:: Provided information ::
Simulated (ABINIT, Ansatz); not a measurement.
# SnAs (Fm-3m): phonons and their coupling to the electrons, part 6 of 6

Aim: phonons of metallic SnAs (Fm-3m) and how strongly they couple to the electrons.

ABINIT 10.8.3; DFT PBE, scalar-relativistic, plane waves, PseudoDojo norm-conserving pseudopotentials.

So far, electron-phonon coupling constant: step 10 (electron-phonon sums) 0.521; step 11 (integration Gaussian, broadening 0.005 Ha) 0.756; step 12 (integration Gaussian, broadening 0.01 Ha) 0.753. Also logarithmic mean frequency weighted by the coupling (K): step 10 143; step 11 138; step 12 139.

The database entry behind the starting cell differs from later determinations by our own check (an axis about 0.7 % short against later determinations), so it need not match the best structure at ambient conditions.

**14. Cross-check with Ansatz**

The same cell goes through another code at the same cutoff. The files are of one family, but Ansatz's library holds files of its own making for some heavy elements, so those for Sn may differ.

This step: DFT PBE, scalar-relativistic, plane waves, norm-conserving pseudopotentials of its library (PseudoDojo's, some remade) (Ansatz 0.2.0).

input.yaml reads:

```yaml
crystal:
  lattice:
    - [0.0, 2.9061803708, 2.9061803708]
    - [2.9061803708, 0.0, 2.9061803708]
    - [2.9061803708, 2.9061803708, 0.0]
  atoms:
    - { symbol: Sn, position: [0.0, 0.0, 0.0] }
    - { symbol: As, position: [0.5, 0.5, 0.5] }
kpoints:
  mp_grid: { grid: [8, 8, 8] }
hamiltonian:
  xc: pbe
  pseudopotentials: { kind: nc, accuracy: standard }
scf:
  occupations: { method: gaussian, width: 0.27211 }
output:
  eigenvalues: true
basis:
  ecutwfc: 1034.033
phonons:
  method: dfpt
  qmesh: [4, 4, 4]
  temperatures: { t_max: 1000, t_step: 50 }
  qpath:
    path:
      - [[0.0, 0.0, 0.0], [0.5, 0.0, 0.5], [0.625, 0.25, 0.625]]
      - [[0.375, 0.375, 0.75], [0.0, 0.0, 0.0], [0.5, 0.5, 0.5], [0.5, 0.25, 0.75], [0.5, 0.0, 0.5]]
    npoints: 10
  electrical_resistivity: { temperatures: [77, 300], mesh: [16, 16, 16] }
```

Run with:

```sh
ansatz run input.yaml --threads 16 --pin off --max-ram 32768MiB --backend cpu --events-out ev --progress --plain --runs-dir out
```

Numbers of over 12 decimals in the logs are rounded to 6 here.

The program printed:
:::

**Work item:**
Set down the lines above as they stand, starting with the first line and ending with the line that contains "The same cell".

**Your solution:**
Simulated (ABINIT, Ansatz); not a measurement.
# SnAs (Fm-3m): phonons and their coupling to the electrons, part 6 of 6

Aim: phonons of metallic SnAs (Fm-3m) and how strongly they couple to the electrons.

ABINIT 10.8.3; DFT PBE, scalar-relativistic, plane waves, PseudoDojo norm-conserving pseudopotentials.

So far, electron-phonon coupling constant: step 10 (electron-phonon sums) 0.521; step 11 (integration Gaussian, broadening 0.005 Ha) 0.756; step 12 (integration Gaussian, broadening 0.01 Ha) 0.753. Also logarithmic mean frequency weighted by the coupling (K): step 10 143; step 11 138; step 12 139.

The database entry behind the starting cell differs from later determinations by our own check (an axis about 0.7 % short against later determinations), so it need not match the best structure at ambient conditions.

**14. Cross-check with Ansatz**

The same cell goes through another code at the same cutoff. The files are of one family, but Ansatz's library holds files of its own making for some heavy elements, so those for Sn may differ.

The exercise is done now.